Could the data below be copied out in full, word for word?

..........

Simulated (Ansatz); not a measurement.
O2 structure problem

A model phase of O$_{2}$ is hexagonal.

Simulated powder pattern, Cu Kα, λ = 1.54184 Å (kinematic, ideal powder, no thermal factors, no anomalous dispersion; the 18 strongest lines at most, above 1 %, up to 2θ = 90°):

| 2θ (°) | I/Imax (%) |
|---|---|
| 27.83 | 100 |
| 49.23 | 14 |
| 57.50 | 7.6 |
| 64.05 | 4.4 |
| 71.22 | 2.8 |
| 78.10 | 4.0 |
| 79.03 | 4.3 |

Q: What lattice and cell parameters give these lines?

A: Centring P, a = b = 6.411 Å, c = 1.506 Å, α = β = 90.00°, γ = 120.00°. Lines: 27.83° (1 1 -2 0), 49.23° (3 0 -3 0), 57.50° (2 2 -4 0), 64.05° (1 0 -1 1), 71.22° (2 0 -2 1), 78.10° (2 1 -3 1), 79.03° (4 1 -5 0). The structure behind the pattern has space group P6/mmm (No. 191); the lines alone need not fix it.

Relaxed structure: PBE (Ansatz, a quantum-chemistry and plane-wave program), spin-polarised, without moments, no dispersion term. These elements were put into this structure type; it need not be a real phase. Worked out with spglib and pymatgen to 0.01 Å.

..........

■ Written response
Simulated (Ansatz); not a measurement.
O2 structure problem

A model phase of O$_{2}$ is hexagonal.

Simulated powder pattern, Cu Kα, λ = 1.54184 Å (kinematic, ideal powder, no thermal factors, no anomalous dispersion; the 18 strongest lines at most, above 1 %, up to 2θ = 90°):

| 2θ (°) | I/Imax (%) |
|---|---|
| 27.83 | 100 |
| 49.23 | 14 |
| 57.50 | 7.6 |
| 64.05 | 4.4 |
| 71.22 | 2.8 |
| 78.10 | 4.0 |
| 79.03 | 4.3 |

Q: What lattice and cell parameters give these lines?

A: Centring P, a = b = 6.411 Å, c = 1.506 Å, α = β = 90.00°, γ = 120.00°. Lines: 27.83° (1 1 -2 0), 49.23° (3 0 -3 0), 57.50° (2 2 -4 0), 64.05° (1 0 -1 1), 71.22° (2 0 -2 1), 78.10° (2 1 -3 1), 79.03° (4 1 -5 0). The structure behind the pattern has space group P6/mmm (No. 191); the lines alone need not fix it.

Relaxed structure: PBE (Ansatz, a quantum-chemistry and plane-wave program), spin-polarised, without moments, no dispersion term. These elements were put into this structure type; it need not be a real phase. Worked out with spglib and pymatgen to 0.01 Å.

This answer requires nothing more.